GIVEN RECORDS
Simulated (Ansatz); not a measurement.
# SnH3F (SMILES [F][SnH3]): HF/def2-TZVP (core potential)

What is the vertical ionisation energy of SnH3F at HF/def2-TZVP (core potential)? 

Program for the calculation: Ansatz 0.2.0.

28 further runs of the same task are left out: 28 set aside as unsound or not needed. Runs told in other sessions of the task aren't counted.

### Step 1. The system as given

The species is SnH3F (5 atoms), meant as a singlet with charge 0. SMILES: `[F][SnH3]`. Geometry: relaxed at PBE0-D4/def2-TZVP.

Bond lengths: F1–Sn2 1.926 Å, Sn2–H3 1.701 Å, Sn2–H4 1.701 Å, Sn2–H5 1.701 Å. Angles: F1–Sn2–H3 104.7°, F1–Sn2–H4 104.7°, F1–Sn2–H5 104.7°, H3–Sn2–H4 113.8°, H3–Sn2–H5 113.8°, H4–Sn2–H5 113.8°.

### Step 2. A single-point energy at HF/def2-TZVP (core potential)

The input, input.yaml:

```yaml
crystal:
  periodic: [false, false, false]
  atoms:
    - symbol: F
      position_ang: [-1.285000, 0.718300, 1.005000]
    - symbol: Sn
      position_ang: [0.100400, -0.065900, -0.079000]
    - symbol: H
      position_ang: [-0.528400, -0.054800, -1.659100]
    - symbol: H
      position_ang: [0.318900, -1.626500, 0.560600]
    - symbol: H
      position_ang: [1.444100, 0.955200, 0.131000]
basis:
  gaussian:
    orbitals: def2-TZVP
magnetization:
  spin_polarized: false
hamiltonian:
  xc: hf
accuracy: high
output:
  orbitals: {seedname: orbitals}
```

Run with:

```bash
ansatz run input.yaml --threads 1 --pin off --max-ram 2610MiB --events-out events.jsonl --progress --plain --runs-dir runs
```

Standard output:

WORK TASK
What you return must be the lines above that run from the line with "What is the" to the line with "Bond lengths: F1–Sn2", inclusive, each copied exactly.

EXERCISE ANSWER
What is the vertical ionisation energy of SnH3F at HF/def2-TZVP (core potential)? 

Program for the calculation: Ansatz 0.2.0.

28 further runs of the same task are left out: 28 set aside as unsound or not needed. Runs told in other sessions of the task aren't counted.

### Step 1. The system as given

The species is SnH3F (5 atoms), meant as a singlet with charge 0. SMILES: `[F][SnH3]`. Geometry: relaxed at PBE0-D4/def2-TZVP.

Bond lengths: F1–Sn2 1.926 Å, Sn2–H3 1.701 Å, Sn2–H4 1.701 Å, Sn2–H5 1.701 Å. Angles: F1–Sn2–H3 104.7°, F1–Sn2–H4 104.7°, F1–Sn2–H5 104.7°, H3–Sn2–H4 113.8°, H3–Sn2–H5 113.8°, H4–Sn2–H5 113.8°.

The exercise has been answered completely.